---*---
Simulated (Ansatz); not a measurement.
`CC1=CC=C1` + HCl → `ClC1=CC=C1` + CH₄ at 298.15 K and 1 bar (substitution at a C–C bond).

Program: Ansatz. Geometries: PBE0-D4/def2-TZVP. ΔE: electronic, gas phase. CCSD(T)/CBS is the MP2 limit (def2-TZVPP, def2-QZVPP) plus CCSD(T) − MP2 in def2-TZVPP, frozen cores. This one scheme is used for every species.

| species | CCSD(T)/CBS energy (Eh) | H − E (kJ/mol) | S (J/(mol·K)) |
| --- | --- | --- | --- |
---*---

EXERCISE
Transcribe the records in full, keeping every character as it is.

REPLY
Simulated (Ansatz); not a measurement.
`CC1=CC=C1` + HCl → `ClC1=CC=C1` + CH₄ at 298.15 K and 1 bar (substitution at a C–C bond).

Program: Ansatz. Geometries: PBE0-D4/def2-TZVP. ΔE: electronic, gas phase. CCSD(T)/CBS is the MP2 limit (def2-TZVPP, def2-QZVPP) plus CCSD(T) − MP2 in def2-TZVPP, frozen cores. This one scheme is used for every species.

| species | CCSD(T)/CBS energy (Eh) | H − E (kJ/mol) | S (J/(mol·K)) |
| --- | --- | --- | --- |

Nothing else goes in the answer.